◆ WORK ITEM: Every line of the material below, from the top through the line with "Q: Work out", should be reproduced exactly.

◆ GIVEN RECORDS:
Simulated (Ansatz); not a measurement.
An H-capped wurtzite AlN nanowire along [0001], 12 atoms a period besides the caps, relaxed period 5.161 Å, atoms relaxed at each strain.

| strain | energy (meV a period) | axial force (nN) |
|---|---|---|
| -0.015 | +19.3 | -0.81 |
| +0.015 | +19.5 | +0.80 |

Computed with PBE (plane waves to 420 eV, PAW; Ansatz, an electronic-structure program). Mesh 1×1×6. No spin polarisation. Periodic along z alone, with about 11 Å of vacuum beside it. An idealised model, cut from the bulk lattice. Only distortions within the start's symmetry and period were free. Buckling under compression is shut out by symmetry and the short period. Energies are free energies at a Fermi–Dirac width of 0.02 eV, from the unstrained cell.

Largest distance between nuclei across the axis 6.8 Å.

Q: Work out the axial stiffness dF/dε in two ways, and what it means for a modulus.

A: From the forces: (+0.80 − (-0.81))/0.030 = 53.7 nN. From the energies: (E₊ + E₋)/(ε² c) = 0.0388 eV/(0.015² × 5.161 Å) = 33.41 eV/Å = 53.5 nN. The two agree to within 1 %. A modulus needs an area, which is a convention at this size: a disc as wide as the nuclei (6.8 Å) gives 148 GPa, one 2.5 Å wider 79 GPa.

◆ WRITTEN RESPONSE:
Simulated (Ansatz); not a measurement.
An H-capped wurtzite AlN nanowire along [0001], 12 atoms a period besides the caps, relaxed period 5.161 Å, atoms relaxed at each strain.

| strain | energy (meV a period) | axial force (nN) |
|---|---|---|
| -0.015 | +19.3 | -0.81 |
| +0.015 | +19.5 | +0.80 |

Computed with PBE (plane waves to 420 eV, PAW; Ansatz, an electronic-structure program). Mesh 1×1×6. No spin polarisation. Periodic along z alone, with about 11 Å of vacuum beside it. An idealised model, cut from the bulk lattice. Only distortions within the start's symmetry and period were free. Buckling under compression is shut out by symmetry and the short period. Energies are free energies at a Fermi–Dirac width of 0.02 eV, from the unstrained cell.

Largest distance between nuclei across the axis 6.8 Å.

Q: Work out the axial stiffness dF/dε in two ways, and what it means for a modulus.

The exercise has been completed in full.